▶ **Assigned task**: In the material below, find the line that contains "mesh: 6 × 6 × 6" and the line that contains "Question: The run", then write out exactly those two lines and everything between them.

▶ **Extracted data**:
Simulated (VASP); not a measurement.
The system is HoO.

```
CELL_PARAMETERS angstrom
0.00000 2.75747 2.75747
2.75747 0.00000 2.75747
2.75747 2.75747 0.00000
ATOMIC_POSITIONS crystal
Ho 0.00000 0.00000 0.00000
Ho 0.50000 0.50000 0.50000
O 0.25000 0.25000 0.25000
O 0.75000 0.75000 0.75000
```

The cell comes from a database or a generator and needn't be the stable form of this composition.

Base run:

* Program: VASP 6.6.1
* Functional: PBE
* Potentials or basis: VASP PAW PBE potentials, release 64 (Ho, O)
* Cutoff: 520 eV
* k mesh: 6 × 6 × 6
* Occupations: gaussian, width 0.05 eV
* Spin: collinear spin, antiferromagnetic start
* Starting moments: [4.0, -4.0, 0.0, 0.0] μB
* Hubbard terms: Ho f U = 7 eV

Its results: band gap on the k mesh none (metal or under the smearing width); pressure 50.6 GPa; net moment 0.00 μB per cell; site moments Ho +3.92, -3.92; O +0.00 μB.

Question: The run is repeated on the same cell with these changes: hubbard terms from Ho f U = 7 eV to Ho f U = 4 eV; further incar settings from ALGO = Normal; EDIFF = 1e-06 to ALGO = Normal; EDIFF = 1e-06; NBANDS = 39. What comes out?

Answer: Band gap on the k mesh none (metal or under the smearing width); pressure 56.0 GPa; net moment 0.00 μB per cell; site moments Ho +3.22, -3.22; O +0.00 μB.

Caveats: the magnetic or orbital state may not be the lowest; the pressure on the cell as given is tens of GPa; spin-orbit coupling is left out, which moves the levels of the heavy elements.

▶ **Exercise response**:
* k mesh: 6 × 6 × 6
* Occupations: gaussian, width 0.05 eV
* Spin: collinear spin, antiferromagnetic start
* Starting moments: [4.0, -4.0, 0.0, 0.0] μB
* Hubbard terms: Ho f U = 7 eV

Its results: band gap on the k mesh none (metal or under the smearing width); pressure 50.6 GPa; net moment 0.00 μB per cell; site moments Ho +3.92, -3.92; O +0.00 μB.

Question: The run is repeated on the same cell with these changes: hubbard terms from Ho f U = 7 eV to Ho f U = 4 eV; further incar settings from ALGO = Normal; EDIFF = 1e-06 to ALGO = Normal; EDIFF = 1e-06; NBANDS = 39. What comes out?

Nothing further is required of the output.